(INFORMATION Opens)

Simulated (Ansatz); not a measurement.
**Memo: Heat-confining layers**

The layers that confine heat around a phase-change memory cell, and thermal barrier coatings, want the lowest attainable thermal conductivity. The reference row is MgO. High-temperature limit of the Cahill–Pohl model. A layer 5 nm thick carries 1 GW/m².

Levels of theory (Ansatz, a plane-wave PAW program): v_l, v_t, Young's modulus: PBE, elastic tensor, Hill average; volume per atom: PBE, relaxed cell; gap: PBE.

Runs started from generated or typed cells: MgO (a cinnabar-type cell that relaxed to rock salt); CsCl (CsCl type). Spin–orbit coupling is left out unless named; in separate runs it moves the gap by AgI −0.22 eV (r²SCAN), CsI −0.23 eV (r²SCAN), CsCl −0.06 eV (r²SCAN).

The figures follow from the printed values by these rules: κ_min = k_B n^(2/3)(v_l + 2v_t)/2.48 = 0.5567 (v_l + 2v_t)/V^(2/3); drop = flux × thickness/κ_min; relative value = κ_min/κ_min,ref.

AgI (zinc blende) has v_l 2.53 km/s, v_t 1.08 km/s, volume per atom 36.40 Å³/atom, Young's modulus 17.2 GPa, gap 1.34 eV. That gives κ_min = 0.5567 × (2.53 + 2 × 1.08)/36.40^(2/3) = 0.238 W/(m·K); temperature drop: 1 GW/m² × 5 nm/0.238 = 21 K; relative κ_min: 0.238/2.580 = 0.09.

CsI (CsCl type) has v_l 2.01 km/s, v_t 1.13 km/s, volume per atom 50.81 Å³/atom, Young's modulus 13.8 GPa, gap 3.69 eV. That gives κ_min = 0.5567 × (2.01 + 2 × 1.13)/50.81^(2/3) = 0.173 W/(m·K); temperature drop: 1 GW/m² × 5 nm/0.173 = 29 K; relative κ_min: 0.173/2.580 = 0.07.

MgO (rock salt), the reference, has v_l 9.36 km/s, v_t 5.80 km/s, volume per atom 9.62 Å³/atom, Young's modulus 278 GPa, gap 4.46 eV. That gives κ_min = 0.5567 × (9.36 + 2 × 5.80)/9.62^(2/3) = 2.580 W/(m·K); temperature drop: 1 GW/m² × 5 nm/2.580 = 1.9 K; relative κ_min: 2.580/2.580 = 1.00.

(INFORMATION Closes)

EXERCISE.
All lines from the start of the entries through the line where "The figures follow" sits should be duplicated exactly, with nothing else in the output.

WRITTEN SOLUTION.
Simulated (Ansatz); not a measurement.
**Memo: Heat-confining layers**

The layers that confine heat around a phase-change memory cell, and thermal barrier coatings, want the lowest attainable thermal conductivity. The reference row is MgO. High-temperature limit of the Cahill–Pohl model. A layer 5 nm thick carries 1 GW/m².

Levels of theory (Ansatz, a plane-wave PAW program): v_l, v_t, Young's modulus: PBE, elastic tensor, Hill average; volume per atom: PBE, relaxed cell; gap: PBE.

Runs started from generated or typed cells: MgO (a cinnabar-type cell that relaxed to rock salt); CsCl (CsCl type). Spin–orbit coupling is left out unless named; in separate runs it moves the gap by AgI −0.22 eV (r²SCAN), CsI −0.23 eV (r²SCAN), CsCl −0.06 eV (r²SCAN).

The figures follow from the printed values by these rules: κ_min = k_B n^(2/3)(v_l + 2v_t)/2.48 = 0.5567 (v_l + 2v_t)/V^(2/3); drop = flux × thickness/κ_min; relative value = κ_min/κ_min,ref.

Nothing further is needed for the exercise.